» **Records provided**:
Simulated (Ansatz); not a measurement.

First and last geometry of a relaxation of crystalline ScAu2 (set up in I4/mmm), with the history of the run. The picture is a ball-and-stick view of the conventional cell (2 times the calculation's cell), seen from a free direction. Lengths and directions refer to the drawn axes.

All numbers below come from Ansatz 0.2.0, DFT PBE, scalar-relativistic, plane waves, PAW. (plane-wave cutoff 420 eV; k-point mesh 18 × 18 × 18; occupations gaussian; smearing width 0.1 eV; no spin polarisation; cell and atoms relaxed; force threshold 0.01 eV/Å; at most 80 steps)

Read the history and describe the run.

» **Action item**: What is needed here is the full listing, restated word for word.

» **Answer section**:
Simulated (Ansatz); not a measurement.

First and last geometry of a relaxation of crystalline ScAu2 (set up in I4/mmm), with the history of the run. The picture is a ball-and-stick view of the conventional cell (2 times the calculation's cell), seen from a free direction. Lengths and directions refer to the drawn axes.

All numbers below come from Ansatz 0.2.0, DFT PBE, scalar-relativistic, plane waves, PAW. (plane-wave cutoff 420 eV; k-point mesh 18 × 18 × 18; occupations gaussian; smearing width 0.1 eV; no spin polarisation; cell and atoms relaxed; force threshold 0.01 eV/Å; at most 80 steps)

Read the history and describe the run.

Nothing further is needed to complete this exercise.